※

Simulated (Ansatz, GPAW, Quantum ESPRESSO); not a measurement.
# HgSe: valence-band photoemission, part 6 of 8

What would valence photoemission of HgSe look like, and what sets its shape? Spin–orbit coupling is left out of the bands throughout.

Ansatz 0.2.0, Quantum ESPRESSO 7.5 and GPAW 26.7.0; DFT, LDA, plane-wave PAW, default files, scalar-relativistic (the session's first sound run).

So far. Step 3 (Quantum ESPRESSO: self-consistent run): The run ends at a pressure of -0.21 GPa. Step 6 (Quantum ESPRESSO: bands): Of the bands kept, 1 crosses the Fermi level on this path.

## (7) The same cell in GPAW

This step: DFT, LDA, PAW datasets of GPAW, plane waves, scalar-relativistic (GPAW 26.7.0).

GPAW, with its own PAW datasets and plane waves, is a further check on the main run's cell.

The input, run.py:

※

- Work task -
Copy each line of the data above exactly as it appears.

- Task output -
Simulated (Ansatz, GPAW, Quantum ESPRESSO); not a measurement.
# HgSe: valence-band photoemission, part 6 of 8

What would valence photoemission of HgSe look like, and what sets its shape? Spin–orbit coupling is left out of the bands throughout.

Ansatz 0.2.0, Quantum ESPRESSO 7.5 and GPAW 26.7.0; DFT, LDA, plane-wave PAW, default files, scalar-relativistic (the session's first sound run).

So far. Step 3 (Quantum ESPRESSO: self-consistent run): The run ends at a pressure of -0.21 GPa. Step 6 (Quantum ESPRESSO: bands): Of the bands kept, 1 crosses the Fermi level on this path.

## (7) The same cell in GPAW

This step: DFT, LDA, PAW datasets of GPAW, plane waves, scalar-relativistic (GPAW 26.7.0).

GPAW, with its own PAW datasets and plane waves, is a further check on the main run's cell.

The input, run.py:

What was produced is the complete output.